WORK ITEM
Stop after the line that contains "Gas-phase reaction: C₂HF₃"; until then, restate each line of the entries word for word from the very first.

STUDY MATERIAL
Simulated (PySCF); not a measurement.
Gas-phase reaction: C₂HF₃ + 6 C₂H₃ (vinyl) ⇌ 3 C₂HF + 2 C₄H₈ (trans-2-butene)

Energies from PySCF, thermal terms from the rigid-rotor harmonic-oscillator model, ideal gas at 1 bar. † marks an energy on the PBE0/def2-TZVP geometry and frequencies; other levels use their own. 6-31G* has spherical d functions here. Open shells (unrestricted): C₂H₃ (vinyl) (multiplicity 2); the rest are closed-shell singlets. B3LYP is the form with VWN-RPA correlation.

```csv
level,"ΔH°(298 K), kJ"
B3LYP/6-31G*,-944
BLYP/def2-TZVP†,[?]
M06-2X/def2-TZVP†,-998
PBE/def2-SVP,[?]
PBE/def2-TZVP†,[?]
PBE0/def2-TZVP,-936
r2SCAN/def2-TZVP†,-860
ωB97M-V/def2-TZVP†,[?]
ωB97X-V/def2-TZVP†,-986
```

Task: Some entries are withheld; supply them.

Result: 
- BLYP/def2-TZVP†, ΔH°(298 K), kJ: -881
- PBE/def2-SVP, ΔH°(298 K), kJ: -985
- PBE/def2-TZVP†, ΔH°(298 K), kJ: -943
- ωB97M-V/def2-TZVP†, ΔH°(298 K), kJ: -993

EXERCISE ANSWER
Simulated (PySCF); not a measurement.
Gas-phase reaction: C₂HF₃ + 6 C₂H₃ (vinyl) ⇌ 3 C₂HF + 2 C₄H₈ (trans-2-butene)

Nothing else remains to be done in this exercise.